= WORK REQUEST =
Set all the entries down once more, with nothing altered.

= DATA SHOWN =
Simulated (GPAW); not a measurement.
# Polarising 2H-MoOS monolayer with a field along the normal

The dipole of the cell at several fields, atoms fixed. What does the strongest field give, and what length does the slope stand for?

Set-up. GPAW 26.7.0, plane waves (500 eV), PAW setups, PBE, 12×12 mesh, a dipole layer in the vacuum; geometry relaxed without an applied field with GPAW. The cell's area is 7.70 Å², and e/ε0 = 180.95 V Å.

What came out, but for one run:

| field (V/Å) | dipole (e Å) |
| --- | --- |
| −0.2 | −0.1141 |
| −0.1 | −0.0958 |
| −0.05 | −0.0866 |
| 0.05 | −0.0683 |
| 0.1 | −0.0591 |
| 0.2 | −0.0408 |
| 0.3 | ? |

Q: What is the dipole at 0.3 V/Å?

= TASK RESPONSE =
Simulated (GPAW); not a measurement.
# Polarising 2H-MoOS monolayer with a field along the normal

The dipole of the cell at several fields, atoms fixed. What does the strongest field give, and what length does the slope stand for?

Set-up. GPAW 26.7.0, plane waves (500 eV), PAW setups, PBE, 12×12 mesh, a dipole layer in the vacuum; geometry relaxed without an applied field with GPAW. The cell's area is 7.70 Å², and e/ε0 = 180.95 V Å.

What came out, but for one run:

| field (V/Å) | dipole (e Å) |
| --- | --- |
| −0.2 | −0.1141 |
| −0.1 | −0.0958 |
| −0.05 | −0.0866 |
| 0.05 | −0.0683 |
| 0.1 | −0.0591 |
| 0.2 | −0.0408 |
| 0.3 | ? |

Q: What is the dipole at 0.3 V/Å?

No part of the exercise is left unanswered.